— Work task —
Below are the records. Retype exactly the lines between the lines holding "1.07 to 1.09 Å." and "The geometry comes", inclusive.

━━━ Supplied material

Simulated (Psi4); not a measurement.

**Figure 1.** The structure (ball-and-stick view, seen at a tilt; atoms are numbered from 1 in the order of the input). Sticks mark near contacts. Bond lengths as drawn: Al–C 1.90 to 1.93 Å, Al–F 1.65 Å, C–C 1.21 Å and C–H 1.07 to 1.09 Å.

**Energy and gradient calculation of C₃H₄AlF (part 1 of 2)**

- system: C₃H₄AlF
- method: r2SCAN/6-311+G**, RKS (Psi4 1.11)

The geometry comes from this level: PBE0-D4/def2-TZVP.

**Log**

━━━━━━

— Exercise output —
**Figure 1.** The structure (ball-and-stick view, seen at a tilt; atoms are numbered from 1 in the order of the input). Sticks mark near contacts. Bond lengths as drawn: Al–C 1.90 to 1.93 Å, Al–F 1.65 Å, C–C 1.21 Å and C–H 1.07 to 1.09 Å.

**Energy and gradient calculation of C₃H₄AlF (part 1 of 2)**

- system: C₃H₄AlF
- method: r2SCAN/6-311+G**, RKS (Psi4 1.11)

The geometry comes from this level: PBE0-D4/def2-TZVP.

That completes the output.